→ RECORDS PROVIDED
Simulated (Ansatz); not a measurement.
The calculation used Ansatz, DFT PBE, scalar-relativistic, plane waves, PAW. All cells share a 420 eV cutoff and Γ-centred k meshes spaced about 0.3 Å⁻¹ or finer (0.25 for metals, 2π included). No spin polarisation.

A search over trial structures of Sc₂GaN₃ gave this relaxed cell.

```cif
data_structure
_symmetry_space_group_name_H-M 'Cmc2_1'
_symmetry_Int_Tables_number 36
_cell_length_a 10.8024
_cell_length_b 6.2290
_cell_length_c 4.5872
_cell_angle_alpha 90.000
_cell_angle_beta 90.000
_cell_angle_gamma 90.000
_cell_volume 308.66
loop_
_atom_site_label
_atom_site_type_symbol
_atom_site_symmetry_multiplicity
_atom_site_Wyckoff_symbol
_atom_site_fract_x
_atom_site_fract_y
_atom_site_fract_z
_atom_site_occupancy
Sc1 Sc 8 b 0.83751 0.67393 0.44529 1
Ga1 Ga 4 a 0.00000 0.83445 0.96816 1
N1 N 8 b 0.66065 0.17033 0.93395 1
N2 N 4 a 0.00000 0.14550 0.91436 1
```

→ EXERCISE
Take the material above and set it down again exactly.

→ RESULT
Simulated (Ansatz); not a measurement.
The calculation used Ansatz, DFT PBE, scalar-relativistic, plane waves, PAW. All cells share a 420 eV cutoff and Γ-centred k meshes spaced about 0.3 Å⁻¹ or finer (0.25 for metals, 2π included). No spin polarisation.

A search over trial structures of Sc₂GaN₃ gave this relaxed cell.

```cif
data_structure
_symmetry_space_group_name_H-M 'Cmc2_1'
_symmetry_Int_Tables_number 36
_cell_length_a 10.8024
_cell_length_b 6.2290
_cell_length_c 4.5872
_cell_angle_alpha 90.000
_cell_angle_beta 90.000
_cell_angle_gamma 90.000
_cell_volume 308.66
loop_
_atom_site_label
_atom_site_type_symbol
_atom_site_symmetry_multiplicity
_atom_site_Wyckoff_symbol
_atom_site_fract_x
_atom_site_fract_y
_atom_site_fract_z
_atom_site_occupancy
Sc1 Sc 8 b 0.83751 0.67393 0.44529 1
Ga1 Ga 4 a 0.00000 0.83445 0.96816 1
N1 N 8 b 0.66065 0.17033 0.93395 1
N2 N 4 a 0.00000 0.14550 0.91436 1
```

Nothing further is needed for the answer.